DATASET ENTRIES section start
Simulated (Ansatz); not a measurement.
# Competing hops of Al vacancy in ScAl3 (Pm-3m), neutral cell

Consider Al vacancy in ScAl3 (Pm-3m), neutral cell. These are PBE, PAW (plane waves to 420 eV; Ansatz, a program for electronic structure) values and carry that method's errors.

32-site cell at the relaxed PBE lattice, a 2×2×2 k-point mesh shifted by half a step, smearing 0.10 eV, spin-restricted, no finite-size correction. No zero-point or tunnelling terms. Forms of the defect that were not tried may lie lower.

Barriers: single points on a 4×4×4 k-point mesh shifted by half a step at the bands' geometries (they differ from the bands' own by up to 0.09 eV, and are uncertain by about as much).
DATASET ENTRIES section end

> [REQUIREMENT]: Above are the records; copy all of them exactly.

> [REPLY]:
Simulated (Ansatz); not a measurement.
# Competing hops of Al vacancy in ScAl3 (Pm-3m), neutral cell

Consider Al vacancy in ScAl3 (Pm-3m), neutral cell. These are PBE, PAW (plane waves to 420 eV; Ansatz, a program for electronic structure) values and carry that method's errors.

32-site cell at the relaxed PBE lattice, a 2×2×2 k-point mesh shifted by half a step, smearing 0.10 eV, spin-restricted, no finite-size correction. No zero-point or tunnelling terms. Forms of the defect that were not tried may lie lower.

Barriers: single points on a 4×4×4 k-point mesh shifted by half a step at the bands' geometries (they differ from the bands' own by up to 0.09 eV, and are uncertain by about as much).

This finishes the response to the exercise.